Reproduce the top of the data verbatim, through and including the line that contains "- Valence electrons: 212".

■ Material supplied:

○ ○ ○ ○ ○ ○ ○

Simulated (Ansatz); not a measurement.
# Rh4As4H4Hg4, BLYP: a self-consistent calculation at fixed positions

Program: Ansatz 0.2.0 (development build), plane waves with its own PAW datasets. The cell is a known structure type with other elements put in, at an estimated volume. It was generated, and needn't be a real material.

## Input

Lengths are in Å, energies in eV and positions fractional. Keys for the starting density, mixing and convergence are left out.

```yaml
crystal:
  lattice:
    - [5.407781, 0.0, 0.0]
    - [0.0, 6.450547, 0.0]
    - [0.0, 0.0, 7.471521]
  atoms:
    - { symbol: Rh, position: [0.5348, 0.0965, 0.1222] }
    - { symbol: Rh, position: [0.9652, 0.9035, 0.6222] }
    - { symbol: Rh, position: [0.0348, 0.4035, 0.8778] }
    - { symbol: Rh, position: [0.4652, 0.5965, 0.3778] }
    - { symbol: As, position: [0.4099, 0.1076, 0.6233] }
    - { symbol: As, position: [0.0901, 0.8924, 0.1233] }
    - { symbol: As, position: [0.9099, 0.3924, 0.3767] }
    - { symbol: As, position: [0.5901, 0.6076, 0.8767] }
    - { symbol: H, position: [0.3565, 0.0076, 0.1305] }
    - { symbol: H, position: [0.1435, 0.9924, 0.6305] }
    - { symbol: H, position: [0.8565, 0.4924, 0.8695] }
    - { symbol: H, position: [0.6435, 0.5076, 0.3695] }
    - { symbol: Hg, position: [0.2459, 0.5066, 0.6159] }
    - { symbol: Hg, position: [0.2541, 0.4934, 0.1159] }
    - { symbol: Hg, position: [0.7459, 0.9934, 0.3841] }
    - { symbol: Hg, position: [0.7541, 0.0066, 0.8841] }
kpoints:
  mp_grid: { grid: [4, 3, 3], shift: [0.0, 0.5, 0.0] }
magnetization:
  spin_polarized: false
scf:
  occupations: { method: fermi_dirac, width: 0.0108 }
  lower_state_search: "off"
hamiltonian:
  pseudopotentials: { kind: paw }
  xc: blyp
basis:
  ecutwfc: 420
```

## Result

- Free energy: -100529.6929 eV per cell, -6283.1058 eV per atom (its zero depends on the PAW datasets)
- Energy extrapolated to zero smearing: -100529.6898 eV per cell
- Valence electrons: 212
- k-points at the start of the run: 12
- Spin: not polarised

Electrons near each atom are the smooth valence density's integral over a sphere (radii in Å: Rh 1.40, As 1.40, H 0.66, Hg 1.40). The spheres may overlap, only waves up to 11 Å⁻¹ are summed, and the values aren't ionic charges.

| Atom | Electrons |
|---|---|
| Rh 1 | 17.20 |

○ ○ ○ ○ ○ ○ ○

■ Response box:
Simulated (Ansatz); not a measurement.
# Rh4As4H4Hg4, BLYP: a self-consistent calculation at fixed positions

Program: Ansatz 0.2.0 (development build), plane waves with its own PAW datasets. The cell is a known structure type with other elements put in, at an estimated volume. It was generated, and needn't be a real material.

## Input

Lengths are in Å, energies in eV and positions fractional. Keys for the starting density, mixing and convergence are left out.

```yaml
crystal:
  lattice:
    - [5.407781, 0.0, 0.0]
    - [0.0, 6.450547, 0.0]
    - [0.0, 0.0, 7.471521]
  atoms:
    - { symbol: Rh, position: [0.5348, 0.0965, 0.1222] }
    - { symbol: Rh, position: [0.9652, 0.9035, 0.6222] }
    - { symbol: Rh, position: [0.0348, 0.4035, 0.8778] }
    - { symbol: Rh, position: [0.4652, 0.5965, 0.3778] }
    - { symbol: As, position: [0.4099, 0.1076, 0.6233] }
    - { symbol: As, position: [0.0901, 0.8924, 0.1233] }
    - { symbol: As, position: [0.9099, 0.3924, 0.3767] }
    - { symbol: As, position: [0.5901, 0.6076, 0.8767] }
    - { symbol: H, position: [0.3565, 0.0076, 0.1305] }
    - { symbol: H, position: [0.1435, 0.9924, 0.6305] }
    - { symbol: H, position: [0.8565, 0.4924, 0.8695] }
    - { symbol: H, position: [0.6435, 0.5076, 0.3695] }
    - { symbol: Hg, position: [0.2459, 0.5066, 0.6159] }
    - { symbol: Hg, position: [0.2541, 0.4934, 0.1159] }
    - { symbol: Hg, position: [0.7459, 0.9934, 0.3841] }
    - { symbol: Hg, position: [0.7541, 0.0066, 0.8841] }
kpoints:
  mp_grid: { grid: [4, 3, 3], shift: [0.0, 0.5, 0.0] }
magnetization:
  spin_polarized: false
scf:
  occupations: { method: fermi_dirac, width: 0.0108 }
  lower_state_search: "off"
hamiltonian:
  pseudopotentials: { kind: paw }
  xc: blyp
basis:
  ecutwfc: 420
```

## Result

- Free energy: -100529.6929 eV per cell, -6283.1058 eV per atom (its zero depends on the PAW datasets)
- Energy extrapolated to zero smearing: -100529.6898 eV per cell
- Valence electrons: 212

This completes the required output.